→ **SOURCE DATA**:
--- --- ---

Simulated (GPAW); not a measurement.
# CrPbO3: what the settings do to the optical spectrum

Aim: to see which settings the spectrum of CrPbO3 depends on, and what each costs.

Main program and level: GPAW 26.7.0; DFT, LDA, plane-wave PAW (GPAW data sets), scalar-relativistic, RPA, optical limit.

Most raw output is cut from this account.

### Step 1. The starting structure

--- --- ---

→ **WORK TASK**: Everything in the listing above should be printed again exactly.

→ **WRITTEN RESPONSE**:
Simulated (GPAW); not a measurement.
# CrPbO3: what the settings do to the optical spectrum

Aim: to see which settings the spectrum of CrPbO3 depends on, and what each costs.

Main program and level: GPAW 26.7.0; DFT, LDA, plane-wave PAW (GPAW data sets), scalar-relativistic, RPA, optical limit.

Most raw output is cut from this account.

### Step 1. The starting structure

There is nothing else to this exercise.